━━━ Extracted records ━━━

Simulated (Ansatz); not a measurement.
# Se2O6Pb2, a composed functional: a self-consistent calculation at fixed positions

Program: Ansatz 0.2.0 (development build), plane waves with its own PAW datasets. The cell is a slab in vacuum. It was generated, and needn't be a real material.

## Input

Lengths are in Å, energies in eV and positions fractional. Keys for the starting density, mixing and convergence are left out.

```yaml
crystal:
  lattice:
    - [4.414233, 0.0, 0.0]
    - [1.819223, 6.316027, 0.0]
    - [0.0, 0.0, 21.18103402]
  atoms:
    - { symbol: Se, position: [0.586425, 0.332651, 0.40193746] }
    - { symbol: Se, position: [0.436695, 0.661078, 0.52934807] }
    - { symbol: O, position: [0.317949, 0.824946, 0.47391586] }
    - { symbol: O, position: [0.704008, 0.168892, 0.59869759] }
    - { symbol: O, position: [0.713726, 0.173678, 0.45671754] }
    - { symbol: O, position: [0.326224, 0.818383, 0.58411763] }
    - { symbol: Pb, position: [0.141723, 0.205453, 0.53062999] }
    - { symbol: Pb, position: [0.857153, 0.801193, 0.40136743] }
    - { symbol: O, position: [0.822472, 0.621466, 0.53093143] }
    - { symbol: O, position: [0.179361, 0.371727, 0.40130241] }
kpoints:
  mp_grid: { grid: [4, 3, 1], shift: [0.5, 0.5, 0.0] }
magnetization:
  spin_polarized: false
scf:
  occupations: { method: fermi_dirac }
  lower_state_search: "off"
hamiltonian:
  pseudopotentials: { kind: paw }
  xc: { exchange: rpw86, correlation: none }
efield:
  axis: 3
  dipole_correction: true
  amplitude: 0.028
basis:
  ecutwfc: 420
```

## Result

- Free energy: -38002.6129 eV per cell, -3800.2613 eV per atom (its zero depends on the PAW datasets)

━━━

= Work order =
Between the first line of the entries above and the line with "Program: Ansatz 0.2.0", both included, copy every line exactly and nothing outside that range.

= Response area =
Simulated (Ansatz); not a measurement.
# Se2O6Pb2, a composed functional: a self-consistent calculation at fixed positions

Program: Ansatz 0.2.0 (development build), plane waves with its own PAW datasets. The cell is a slab in vacuum. It was generated, and needn't be a real material.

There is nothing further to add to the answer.